» **Work instruction**: Of the material below, only the lines from the line containing "Bond lengths: C1–O2" down to the line containing "## Step 3: Plan of the scan" belong in the answer, written out exactly.

»»

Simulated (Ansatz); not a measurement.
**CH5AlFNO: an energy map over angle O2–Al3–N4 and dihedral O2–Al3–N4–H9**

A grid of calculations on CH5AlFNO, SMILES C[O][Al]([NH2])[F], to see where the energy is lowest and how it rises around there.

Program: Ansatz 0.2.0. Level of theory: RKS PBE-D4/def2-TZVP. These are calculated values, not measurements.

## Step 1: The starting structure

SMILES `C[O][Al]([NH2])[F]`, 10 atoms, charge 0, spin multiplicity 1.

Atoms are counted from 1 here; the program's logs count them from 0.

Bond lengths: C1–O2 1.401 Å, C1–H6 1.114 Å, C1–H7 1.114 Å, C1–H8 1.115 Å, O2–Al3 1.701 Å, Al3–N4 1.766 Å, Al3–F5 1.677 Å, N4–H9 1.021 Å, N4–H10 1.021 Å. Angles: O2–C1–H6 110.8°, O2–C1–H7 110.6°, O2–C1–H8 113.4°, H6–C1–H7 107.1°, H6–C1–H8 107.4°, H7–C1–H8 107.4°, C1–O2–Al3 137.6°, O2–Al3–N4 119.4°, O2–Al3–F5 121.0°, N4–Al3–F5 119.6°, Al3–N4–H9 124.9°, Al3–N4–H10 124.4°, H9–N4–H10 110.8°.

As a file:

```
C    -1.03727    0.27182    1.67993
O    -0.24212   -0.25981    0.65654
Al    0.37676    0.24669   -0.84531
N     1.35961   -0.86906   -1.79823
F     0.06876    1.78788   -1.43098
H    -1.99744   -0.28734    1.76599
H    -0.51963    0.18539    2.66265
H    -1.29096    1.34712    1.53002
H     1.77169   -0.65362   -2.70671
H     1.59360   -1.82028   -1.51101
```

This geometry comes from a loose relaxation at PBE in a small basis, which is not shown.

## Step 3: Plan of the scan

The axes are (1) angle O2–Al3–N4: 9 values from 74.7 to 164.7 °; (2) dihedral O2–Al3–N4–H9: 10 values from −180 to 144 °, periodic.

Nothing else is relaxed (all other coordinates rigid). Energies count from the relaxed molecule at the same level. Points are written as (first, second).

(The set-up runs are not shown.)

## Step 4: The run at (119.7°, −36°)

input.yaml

««

» **Reply**:
Bond lengths: C1–O2 1.401 Å, C1–H6 1.114 Å, C1–H7 1.114 Å, C1–H8 1.115 Å, O2–Al3 1.701 Å, Al3–N4 1.766 Å, Al3–F5 1.677 Å, N4–H9 1.021 Å, N4–H10 1.021 Å. Angles: O2–C1–H6 110.8°, O2–C1–H7 110.6°, O2–C1–H8 113.4°, H6–C1–H7 107.1°, H6–C1–H8 107.4°, H7–C1–H8 107.4°, C1–O2–Al3 137.6°, O2–Al3–N4 119.4°, O2–Al3–F5 121.0°, N4–Al3–F5 119.6°, Al3–N4–H9 124.9°, Al3–N4–H10 124.4°, H9–N4–H10 110.8°.

As a file:

```
C    -1.03727    0.27182    1.67993
O    -0.24212   -0.25981    0.65654
Al    0.37676    0.24669   -0.84531
N     1.35961   -0.86906   -1.79823
F     0.06876    1.78788   -1.43098
H    -1.99744   -0.28734    1.76599
H    -0.51963    0.18539    2.66265
H    -1.29096    1.34712    1.53002
H     1.77169   -0.65362   -2.70671
H     1.59360   -1.82028   -1.51101
```

This geometry comes from a loose relaxation at PBE in a small basis, which is not shown.

## Step 3: Plan of the scan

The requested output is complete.